● ● ● ●

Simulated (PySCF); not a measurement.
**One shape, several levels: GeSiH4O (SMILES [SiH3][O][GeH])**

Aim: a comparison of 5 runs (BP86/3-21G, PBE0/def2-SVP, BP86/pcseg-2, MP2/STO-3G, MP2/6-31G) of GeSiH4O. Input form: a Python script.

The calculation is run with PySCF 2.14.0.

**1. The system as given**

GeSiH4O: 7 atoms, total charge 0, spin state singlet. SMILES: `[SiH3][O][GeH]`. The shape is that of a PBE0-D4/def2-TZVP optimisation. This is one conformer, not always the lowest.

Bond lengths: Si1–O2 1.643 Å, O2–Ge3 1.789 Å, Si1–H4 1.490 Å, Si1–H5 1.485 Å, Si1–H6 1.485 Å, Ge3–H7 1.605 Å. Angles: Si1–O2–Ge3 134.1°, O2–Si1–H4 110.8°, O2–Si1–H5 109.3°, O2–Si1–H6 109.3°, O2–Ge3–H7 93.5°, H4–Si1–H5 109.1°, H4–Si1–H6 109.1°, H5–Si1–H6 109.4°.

● ● ● ●

WORK INSTRUCTION: Please write the full listing out again, exactly.

TASK OUTPUT:
Simulated (PySCF); not a measurement.
**One shape, several levels: GeSiH4O (SMILES [SiH3][O][GeH])**

Aim: a comparison of 5 runs (BP86/3-21G, PBE0/def2-SVP, BP86/pcseg-2, MP2/STO-3G, MP2/6-31G) of GeSiH4O. Input form: a Python script.

The calculation is run with PySCF 2.14.0.

**1. The system as given**

GeSiH4O: 7 atoms, total charge 0, spin state singlet. SMILES: `[SiH3][O][GeH]`. The shape is that of a PBE0-D4/def2-TZVP optimisation. This is one conformer, not always the lowest.

Bond lengths: Si1–O2 1.643 Å, O2–Ge3 1.789 Å, Si1–H4 1.490 Å, Si1–H5 1.485 Å, Si1–H6 1.485 Å, Ge3–H7 1.605 Å. Angles: Si1–O2–Ge3 134.1°, O2–Si1–H4 110.8°, O2–Si1–H5 109.3°, O2–Si1–H6 109.3°, O2–Ge3–H7 93.5°, H4–Si1–H5 109.1°, H4–Si1–H6 109.1°, H5–Si1–H6 109.4°.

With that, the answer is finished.